◆ Exercise ◆
Every record must appear in the answer exactly as it stands.

◆ Dataset content ◆
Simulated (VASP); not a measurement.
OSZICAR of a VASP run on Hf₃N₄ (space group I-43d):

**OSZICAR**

◆ Answer box ◆
Simulated (VASP); not a measurement.
OSZICAR of a VASP run on Hf₃N₄ (space group I-43d):

**OSZICAR**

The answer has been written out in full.